> **Work request**
Copy exactly the lines of the material below that run from the one containing "## BaMg2P2 (strained" through the one containing "VASP ran with". Copy no other lines.

━━━━━━━━━━

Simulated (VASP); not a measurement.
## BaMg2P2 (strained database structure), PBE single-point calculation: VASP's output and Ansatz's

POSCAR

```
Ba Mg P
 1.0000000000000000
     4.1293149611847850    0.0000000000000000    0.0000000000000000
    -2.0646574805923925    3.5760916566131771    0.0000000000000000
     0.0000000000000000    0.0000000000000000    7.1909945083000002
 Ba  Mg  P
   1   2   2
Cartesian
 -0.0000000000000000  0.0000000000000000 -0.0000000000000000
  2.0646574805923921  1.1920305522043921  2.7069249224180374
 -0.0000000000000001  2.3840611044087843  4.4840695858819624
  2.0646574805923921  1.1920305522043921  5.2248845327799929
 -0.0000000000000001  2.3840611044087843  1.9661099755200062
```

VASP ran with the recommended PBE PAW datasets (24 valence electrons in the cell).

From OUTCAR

━━━━━━━━━━

> **Written reply**
## BaMg2P2 (strained database structure), PBE single-point calculation: VASP's output and Ansatz's

POSCAR

```
Ba Mg P
 1.0000000000000000
     4.1293149611847850    0.0000000000000000    0.0000000000000000
    -2.0646574805923925    3.5760916566131771    0.0000000000000000
     0.0000000000000000    0.0000000000000000    7.1909945083000002
 Ba  Mg  P
   1   2   2
Cartesian
 -0.0000000000000000  0.0000000000000000 -0.0000000000000000
  2.0646574805923921  1.1920305522043921  2.7069249224180374
 -0.0000000000000001  2.3840611044087843  4.4840695858819624
  2.0646574805923921  1.1920305522043921  5.2248845327799929
 -0.0000000000000001  2.3840611044087843  1.9661099755200062
```

VASP ran with the recommended PBE PAW datasets (24 valence electrons in the cell).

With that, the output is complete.